Write out the data below exactly, from its first line to the line containing "# Deformation density of CdS", that line included.

=== Begin Enclosure ===
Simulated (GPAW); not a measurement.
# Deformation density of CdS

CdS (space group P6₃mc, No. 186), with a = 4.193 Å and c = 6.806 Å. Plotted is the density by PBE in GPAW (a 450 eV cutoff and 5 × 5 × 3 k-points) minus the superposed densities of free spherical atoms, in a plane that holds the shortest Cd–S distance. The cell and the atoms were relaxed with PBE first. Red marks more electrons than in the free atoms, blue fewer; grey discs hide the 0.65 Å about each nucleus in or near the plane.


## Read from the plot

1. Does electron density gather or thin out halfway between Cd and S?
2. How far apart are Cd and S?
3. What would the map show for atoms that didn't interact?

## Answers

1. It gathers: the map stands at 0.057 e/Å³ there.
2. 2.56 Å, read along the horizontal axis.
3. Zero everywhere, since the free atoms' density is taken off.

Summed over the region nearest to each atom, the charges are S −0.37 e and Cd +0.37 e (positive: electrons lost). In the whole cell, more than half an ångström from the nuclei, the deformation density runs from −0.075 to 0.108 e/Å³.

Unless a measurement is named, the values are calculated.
=== End Enclosure ===

- REPLY:
Simulated (GPAW); not a measurement.
# Deformation density of CdS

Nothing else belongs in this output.